• Assigned task: The entries below should be copied exactly and completely.

• Provided data:
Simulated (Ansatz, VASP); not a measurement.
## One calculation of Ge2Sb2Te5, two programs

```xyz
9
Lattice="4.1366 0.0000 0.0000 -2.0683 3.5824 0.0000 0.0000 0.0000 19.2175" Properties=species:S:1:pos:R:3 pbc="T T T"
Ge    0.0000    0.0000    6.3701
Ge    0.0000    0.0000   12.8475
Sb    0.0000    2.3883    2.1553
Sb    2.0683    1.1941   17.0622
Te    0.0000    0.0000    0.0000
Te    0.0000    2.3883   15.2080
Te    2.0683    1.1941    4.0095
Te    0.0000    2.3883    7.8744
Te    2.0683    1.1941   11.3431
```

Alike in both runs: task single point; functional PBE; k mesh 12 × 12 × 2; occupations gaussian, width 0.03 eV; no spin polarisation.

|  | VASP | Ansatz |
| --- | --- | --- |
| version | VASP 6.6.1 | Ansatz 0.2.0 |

• Task response:
Simulated (Ansatz, VASP); not a measurement.
## One calculation of Ge2Sb2Te5, two programs

```xyz
9
Lattice="4.1366 0.0000 0.0000 -2.0683 3.5824 0.0000 0.0000 0.0000 19.2175" Properties=species:S:1:pos:R:3 pbc="T T T"
Ge    0.0000    0.0000    6.3701
Ge    0.0000    0.0000   12.8475
Sb    0.0000    2.3883    2.1553
Sb    2.0683    1.1941   17.0622
Te    0.0000    0.0000    0.0000
Te    0.0000    2.3883   15.2080
Te    2.0683    1.1941    4.0095
Te    0.0000    2.3883    7.8744
Te    2.0683    1.1941   11.3431
```

Alike in both runs: task single point; functional PBE; k mesh 12 × 12 × 2; occupations gaussian, width 0.03 eV; no spin polarisation.

|  | VASP | Ansatz |
| --- | --- | --- |
| version | VASP 6.6.1 | Ansatz 0.2.0 |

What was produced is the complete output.